■ **Brief**: After the line containing "3.761 eV/Å |", write nothing more; before it, reproduce every line of the material below exactly, starting with the first.

[Opening Data extracts section]

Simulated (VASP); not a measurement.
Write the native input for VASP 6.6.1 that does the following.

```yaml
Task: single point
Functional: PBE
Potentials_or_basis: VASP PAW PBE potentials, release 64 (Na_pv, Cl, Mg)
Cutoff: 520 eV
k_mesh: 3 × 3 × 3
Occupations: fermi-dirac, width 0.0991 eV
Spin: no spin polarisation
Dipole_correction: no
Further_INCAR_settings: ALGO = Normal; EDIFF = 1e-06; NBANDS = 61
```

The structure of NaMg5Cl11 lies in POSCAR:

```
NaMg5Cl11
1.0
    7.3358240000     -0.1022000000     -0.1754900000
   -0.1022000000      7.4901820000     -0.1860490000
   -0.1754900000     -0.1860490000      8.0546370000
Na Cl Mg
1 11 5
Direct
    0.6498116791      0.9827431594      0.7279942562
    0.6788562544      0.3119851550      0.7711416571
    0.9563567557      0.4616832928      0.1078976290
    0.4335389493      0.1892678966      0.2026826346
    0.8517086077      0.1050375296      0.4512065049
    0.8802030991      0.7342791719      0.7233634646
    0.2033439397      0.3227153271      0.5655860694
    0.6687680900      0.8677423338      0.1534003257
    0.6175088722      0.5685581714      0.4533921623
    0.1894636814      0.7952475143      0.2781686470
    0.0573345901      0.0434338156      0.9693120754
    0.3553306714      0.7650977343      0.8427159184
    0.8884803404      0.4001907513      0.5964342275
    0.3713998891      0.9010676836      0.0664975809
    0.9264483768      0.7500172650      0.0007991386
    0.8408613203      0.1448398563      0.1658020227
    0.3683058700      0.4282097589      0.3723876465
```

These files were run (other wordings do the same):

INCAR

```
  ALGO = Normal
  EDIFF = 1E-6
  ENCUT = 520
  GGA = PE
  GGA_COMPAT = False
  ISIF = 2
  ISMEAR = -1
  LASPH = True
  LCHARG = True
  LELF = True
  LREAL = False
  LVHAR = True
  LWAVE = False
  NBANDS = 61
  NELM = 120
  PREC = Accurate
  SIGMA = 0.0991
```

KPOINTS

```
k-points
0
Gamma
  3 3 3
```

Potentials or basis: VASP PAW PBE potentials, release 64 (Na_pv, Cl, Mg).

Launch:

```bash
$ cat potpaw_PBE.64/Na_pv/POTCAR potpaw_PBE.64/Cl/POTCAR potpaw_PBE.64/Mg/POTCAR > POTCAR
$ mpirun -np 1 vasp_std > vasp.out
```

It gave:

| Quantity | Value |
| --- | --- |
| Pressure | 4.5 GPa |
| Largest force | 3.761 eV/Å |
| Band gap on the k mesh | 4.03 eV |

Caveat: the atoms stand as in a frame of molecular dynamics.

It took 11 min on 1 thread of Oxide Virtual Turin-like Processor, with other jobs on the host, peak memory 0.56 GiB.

[Closing Data extracts section]

■ **Reply**:
Simulated (VASP); not a measurement.
Write the native input for VASP 6.6.1 that does the following.

```yaml
Task: single point
Functional: PBE
Potentials_or_basis: VASP PAW PBE potentials, release 64 (Na_pv, Cl, Mg)
Cutoff: 520 eV
k_mesh: 3 × 3 × 3
Occupations: fermi-dirac, width 0.0991 eV
Spin: no spin polarisation
Dipole_correction: no
Further_INCAR_settings: ALGO = Normal; EDIFF = 1e-06; NBANDS = 61
```

The structure of NaMg5Cl11 lies in POSCAR:

```
NaMg5Cl11
1.0
    7.3358240000     -0.1022000000     -0.1754900000
   -0.1022000000      7.4901820000     -0.1860490000
   -0.1754900000     -0.1860490000      8.0546370000
Na Cl Mg
1 11 5
Direct
    0.6498116791      0.9827431594      0.7279942562
    0.6788562544      0.3119851550      0.7711416571
    0.9563567557      0.4616832928      0.1078976290
    0.4335389493      0.1892678966      0.2026826346
    0.8517086077      0.1050375296      0.4512065049
    0.8802030991      0.7342791719      0.7233634646
    0.2033439397      0.3227153271      0.5655860694
    0.6687680900      0.8677423338      0.1534003257
    0.6175088722      0.5685581714      0.4533921623
    0.1894636814      0.7952475143      0.2781686470
    0.0573345901      0.0434338156      0.9693120754
    0.3553306714      0.7650977343      0.8427159184
    0.8884803404      0.4001907513      0.5964342275
    0.3713998891      0.9010676836      0.0664975809
    0.9264483768      0.7500172650      0.0007991386
    0.8408613203      0.1448398563      0.1658020227
    0.3683058700      0.4282097589      0.3723876465
```

These files were run (other wordings do the same):

INCAR

```
  ALGO = Normal
  EDIFF = 1E-6
  ENCUT = 520
  GGA = PE
  GGA_COMPAT = False
  ISIF = 2
  ISMEAR = -1
  LASPH = True
  LCHARG = True
  LELF = True
  LREAL = False
  LVHAR = True
  LWAVE = False
  NBANDS = 61
  NELM = 120
  PREC = Accurate
  SIGMA = 0.0991
```

KPOINTS

```
k-points
0
Gamma
  3 3 3
```

Potentials or basis: VASP PAW PBE potentials, release 64 (Na_pv, Cl, Mg).

Launch:

```bash
$ cat potpaw_PBE.64/Na_pv/POTCAR potpaw_PBE.64/Cl/POTCAR potpaw_PBE.64/Mg/POTCAR > POTCAR
$ mpirun -np 1 vasp_std > vasp.out
```

It gave:

| Quantity | Value |
| --- | --- |
| Pressure | 4.5 GPa |
| Largest force | 3.761 eV/Å |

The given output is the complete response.